#### [Work order]
Repeat each line of the records below exactly.

#### [Data extracts]
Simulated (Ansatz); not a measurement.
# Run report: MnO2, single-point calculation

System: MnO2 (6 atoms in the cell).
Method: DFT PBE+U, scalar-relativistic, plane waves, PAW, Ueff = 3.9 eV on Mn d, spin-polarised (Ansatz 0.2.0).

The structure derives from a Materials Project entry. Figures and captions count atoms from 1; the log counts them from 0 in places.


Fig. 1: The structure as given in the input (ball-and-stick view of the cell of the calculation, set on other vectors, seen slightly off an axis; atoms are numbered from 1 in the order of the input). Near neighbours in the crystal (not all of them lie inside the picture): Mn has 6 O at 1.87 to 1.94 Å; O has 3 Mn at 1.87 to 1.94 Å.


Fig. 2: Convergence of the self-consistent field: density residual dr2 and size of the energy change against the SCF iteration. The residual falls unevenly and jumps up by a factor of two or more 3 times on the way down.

#### [Your response]
Simulated (Ansatz); not a measurement.
# Run report: MnO2, single-point calculation

System: MnO2 (6 atoms in the cell).
Method: DFT PBE+U, scalar-relativistic, plane waves, PAW, Ueff = 3.9 eV on Mn d, spin-polarised (Ansatz 0.2.0).

The structure derives from a Materials Project entry. Figures and captions count atoms from 1; the log counts them from 0 in places.


Fig. 1: The structure as given in the input (ball-and-stick view of the cell of the calculation, set on other vectors, seen slightly off an axis; atoms are numbered from 1 in the order of the input). Near neighbours in the crystal (not all of them lie inside the picture): Mn has 6 O at 1.87 to 1.94 Å; O has 3 Mn at 1.87 to 1.94 Å.


Fig. 2: Convergence of the self-consistent field: density residual dr2 and size of the energy change against the SCF iteration. The residual falls unevenly and jumps up by a factor of two or more 3 times on the way down.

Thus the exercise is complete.